▶ [DATASET ENTRIES]
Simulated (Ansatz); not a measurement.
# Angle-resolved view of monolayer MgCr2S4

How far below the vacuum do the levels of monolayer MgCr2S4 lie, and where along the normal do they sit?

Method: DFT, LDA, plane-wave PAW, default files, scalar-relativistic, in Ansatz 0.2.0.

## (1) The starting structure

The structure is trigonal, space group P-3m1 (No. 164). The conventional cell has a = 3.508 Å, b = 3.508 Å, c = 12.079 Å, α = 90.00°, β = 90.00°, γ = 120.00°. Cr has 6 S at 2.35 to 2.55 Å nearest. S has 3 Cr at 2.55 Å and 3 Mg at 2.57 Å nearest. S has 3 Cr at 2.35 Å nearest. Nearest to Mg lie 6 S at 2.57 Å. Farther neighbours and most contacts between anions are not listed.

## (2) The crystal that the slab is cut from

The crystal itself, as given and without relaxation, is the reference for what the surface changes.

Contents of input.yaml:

▶ [REQUIRED ACTION]
Begin at the line that has "How far below" in the entries above; stop after the line that has "The crystal itself, as". Transcribe exactly those lines and no others.

▶ [EXERCISE OUTPUT]
How far below the vacuum do the levels of monolayer MgCr2S4 lie, and where along the normal do they sit?

Method: DFT, LDA, plane-wave PAW, default files, scalar-relativistic, in Ansatz 0.2.0.

## (1) The starting structure

The structure is trigonal, space group P-3m1 (No. 164). The conventional cell has a = 3.508 Å, b = 3.508 Å, c = 12.079 Å, α = 90.00°, β = 90.00°, γ = 120.00°. Cr has 6 S at 2.35 to 2.55 Å nearest. S has 3 Cr at 2.55 Å and 3 Mg at 2.57 Å nearest. S has 3 Cr at 2.35 Å nearest. Nearest to Mg lie 6 S at 2.57 Å. Farther neighbours and most contacts between anions are not listed.

## (2) The crystal that the slab is cut from

The crystal itself, as given and without relaxation, is the reference for what the surface changes.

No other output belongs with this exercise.